※ ※ ※

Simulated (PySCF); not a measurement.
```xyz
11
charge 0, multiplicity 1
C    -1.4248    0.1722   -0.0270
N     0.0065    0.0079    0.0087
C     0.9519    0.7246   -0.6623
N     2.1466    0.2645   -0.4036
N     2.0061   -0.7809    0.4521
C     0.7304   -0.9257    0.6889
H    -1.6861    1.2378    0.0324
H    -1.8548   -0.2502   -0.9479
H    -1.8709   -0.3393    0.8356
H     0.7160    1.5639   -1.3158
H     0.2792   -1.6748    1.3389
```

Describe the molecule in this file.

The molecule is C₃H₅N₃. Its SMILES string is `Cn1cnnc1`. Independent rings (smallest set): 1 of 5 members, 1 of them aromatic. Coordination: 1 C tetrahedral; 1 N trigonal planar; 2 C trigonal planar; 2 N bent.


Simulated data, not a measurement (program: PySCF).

※ ※ ※

◆ **Work instruction**
Every record must be transcribed precisely, down to the last character.

◆ **Worked solution**
Simulated (PySCF); not a measurement.
```xyz
11
charge 0, multiplicity 1
C    -1.4248    0.1722   -0.0270
N     0.0065    0.0079    0.0087
C     0.9519    0.7246   -0.6623
N     2.1466    0.2645   -0.4036
N     2.0061   -0.7809    0.4521
C     0.7304   -0.9257    0.6889
H    -1.6861    1.2378    0.0324
H    -1.8548   -0.2502   -0.9479
H    -1.8709   -0.3393    0.8356
H     0.7160    1.5639   -1.3158
H     0.2792   -1.6748    1.3389
```

Describe the molecule in this file.

The molecule is C₃H₅N₃. Its SMILES string is `Cn1cnnc1`. Independent rings (smallest set): 1 of 5 members, 1 of them aromatic. Coordination: 1 C tetrahedral; 1 N trigonal planar; 2 C trigonal planar; 2 N bent.


Simulated data, not a measurement (program: PySCF).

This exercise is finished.